───
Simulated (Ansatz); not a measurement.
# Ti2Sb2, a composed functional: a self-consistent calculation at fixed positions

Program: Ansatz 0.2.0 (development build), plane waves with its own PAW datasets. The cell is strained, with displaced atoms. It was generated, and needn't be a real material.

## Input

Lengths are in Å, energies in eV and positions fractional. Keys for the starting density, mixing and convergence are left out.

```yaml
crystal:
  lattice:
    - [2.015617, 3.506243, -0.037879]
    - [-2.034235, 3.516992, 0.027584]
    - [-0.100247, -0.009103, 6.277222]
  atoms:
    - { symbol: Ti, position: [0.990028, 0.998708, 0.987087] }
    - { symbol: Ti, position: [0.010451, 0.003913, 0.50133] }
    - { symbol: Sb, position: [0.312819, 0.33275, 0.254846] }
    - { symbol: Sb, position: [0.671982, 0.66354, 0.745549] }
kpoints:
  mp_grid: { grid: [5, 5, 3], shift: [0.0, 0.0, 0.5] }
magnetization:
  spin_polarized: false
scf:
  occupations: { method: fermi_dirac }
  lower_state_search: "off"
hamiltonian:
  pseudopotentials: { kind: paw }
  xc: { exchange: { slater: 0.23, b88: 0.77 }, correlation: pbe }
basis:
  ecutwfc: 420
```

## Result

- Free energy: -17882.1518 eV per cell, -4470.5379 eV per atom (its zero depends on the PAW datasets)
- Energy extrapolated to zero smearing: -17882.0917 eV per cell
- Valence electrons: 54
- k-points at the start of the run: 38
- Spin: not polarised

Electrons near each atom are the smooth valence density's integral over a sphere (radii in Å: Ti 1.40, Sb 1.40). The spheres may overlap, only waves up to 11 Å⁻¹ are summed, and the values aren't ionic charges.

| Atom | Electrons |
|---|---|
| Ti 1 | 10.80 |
───

Required action: Every line of the listing must be written out again exactly.

Exercise solution:
Simulated (Ansatz); not a measurement.
# Ti2Sb2, a composed functional: a self-consistent calculation at fixed positions

Program: Ansatz 0.2.0 (development build), plane waves with its own PAW datasets. The cell is strained, with displaced atoms. It was generated, and needn't be a real material.

## Input

Lengths are in Å, energies in eV and positions fractional. Keys for the starting density, mixing and convergence are left out.

```yaml
crystal:
  lattice:
    - [2.015617, 3.506243, -0.037879]
    - [-2.034235, 3.516992, 0.027584]
    - [-0.100247, -0.009103, 6.277222]
  atoms:
    - { symbol: Ti, position: [0.990028, 0.998708, 0.987087] }
    - { symbol: Ti, position: [0.010451, 0.003913, 0.50133] }
    - { symbol: Sb, position: [0.312819, 0.33275, 0.254846] }
    - { symbol: Sb, position: [0.671982, 0.66354, 0.745549] }
kpoints:
  mp_grid: { grid: [5, 5, 3], shift: [0.0, 0.0, 0.5] }
magnetization:
  spin_polarized: false
scf:
  occupations: { method: fermi_dirac }
  lower_state_search: "off"
hamiltonian:
  pseudopotentials: { kind: paw }
  xc: { exchange: { slater: 0.23, b88: 0.77 }, correlation: pbe }
basis:
  ecutwfc: 420
```

## Result

- Free energy: -17882.1518 eV per cell, -4470.5379 eV per atom (its zero depends on the PAW datasets)
- Energy extrapolated to zero smearing: -17882.0917 eV per cell
- Valence electrons: 54
- k-points at the start of the run: 38
- Spin: not polarised

Electrons near each atom are the smooth valence density's integral over a sphere (radii in Å: Ti 1.40, Sb 1.40). The spheres may overlap, only waves up to 11 Å⁻¹ are summed, and the values aren't ionic charges.

| Atom | Electrons |
|---|---|
| Ti 1 | 10.80 |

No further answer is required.